Quote, with no changes, the lines that run from the top of the material to the line with "Atoms are coloured", both included.

DATA PROVIDED ▸
------------------------------------

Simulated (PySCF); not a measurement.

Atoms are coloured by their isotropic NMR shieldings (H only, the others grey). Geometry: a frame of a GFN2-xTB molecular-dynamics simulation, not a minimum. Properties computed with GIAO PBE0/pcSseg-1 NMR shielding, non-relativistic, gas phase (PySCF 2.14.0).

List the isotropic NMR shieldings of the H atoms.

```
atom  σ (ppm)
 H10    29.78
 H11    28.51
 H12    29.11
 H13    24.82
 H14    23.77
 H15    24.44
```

------------------------------------

YOUR RESPONSE ▸
Simulated (PySCF); not a measurement.

Atoms are coloured by their isotropic NMR shieldings (H only, the others grey). Geometry: a frame of a GFN2-xTB molecular-dynamics simulation, not a minimum. Properties computed with GIAO PBE0/pcSseg-1 NMR shielding, non-relativistic, gas phase (PySCF 2.14.0).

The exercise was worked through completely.